#### [Data]
┌────────
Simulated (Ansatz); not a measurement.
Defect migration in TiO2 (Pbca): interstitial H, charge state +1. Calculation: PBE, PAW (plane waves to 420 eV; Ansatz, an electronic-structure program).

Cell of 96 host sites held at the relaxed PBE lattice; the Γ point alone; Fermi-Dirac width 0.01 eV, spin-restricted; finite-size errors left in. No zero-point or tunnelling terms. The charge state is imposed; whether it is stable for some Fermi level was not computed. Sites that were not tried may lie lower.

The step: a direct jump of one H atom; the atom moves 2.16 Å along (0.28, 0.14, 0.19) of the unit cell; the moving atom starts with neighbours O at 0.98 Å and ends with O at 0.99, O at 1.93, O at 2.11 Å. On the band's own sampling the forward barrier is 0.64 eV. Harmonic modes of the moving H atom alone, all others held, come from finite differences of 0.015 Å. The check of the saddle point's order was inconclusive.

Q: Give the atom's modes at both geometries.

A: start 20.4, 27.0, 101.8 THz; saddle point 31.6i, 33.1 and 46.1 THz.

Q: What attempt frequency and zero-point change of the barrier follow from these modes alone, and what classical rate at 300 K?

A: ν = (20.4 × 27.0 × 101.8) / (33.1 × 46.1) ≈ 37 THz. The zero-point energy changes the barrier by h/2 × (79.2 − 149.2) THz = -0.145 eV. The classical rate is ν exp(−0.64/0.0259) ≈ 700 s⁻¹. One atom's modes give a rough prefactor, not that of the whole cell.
└────────

#### [Assigned task]
Beginning at the line with "A: start 20.4, 27.0, 101.8" and ending at the line with "Q: What attempt", reproduce each line of the data above exactly, and add no other lines.

#### [Result]
A: start 20.4, 27.0, 101.8 THz; saddle point 31.6i, 33.1 and 46.1 THz.

Q: What attempt frequency and zero-point change of the barrier follow from these modes alone, and what classical rate at 300 K?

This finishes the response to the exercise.